━━ Listed entries ━━

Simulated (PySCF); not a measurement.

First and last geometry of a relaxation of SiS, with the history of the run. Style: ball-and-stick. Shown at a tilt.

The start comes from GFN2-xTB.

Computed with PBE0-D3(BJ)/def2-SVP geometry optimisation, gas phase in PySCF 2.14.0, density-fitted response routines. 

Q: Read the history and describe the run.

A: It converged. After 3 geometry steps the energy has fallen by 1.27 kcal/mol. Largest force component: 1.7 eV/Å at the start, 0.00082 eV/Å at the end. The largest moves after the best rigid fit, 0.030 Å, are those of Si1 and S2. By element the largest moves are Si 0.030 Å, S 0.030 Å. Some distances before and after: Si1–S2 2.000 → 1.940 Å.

━━━

§ **Exercise**
Only the lines above from the one with "Computed with PBE0-D3(BJ)/def2-SVP" through the one with "Q: Read the history and describe the run." should be duplicated, character for character.

§ **Exercise solution**
Computed with PBE0-D3(BJ)/def2-SVP geometry optimisation, gas phase in PySCF 2.14.0, density-fitted response routines. 

Q: Read the history and describe the run.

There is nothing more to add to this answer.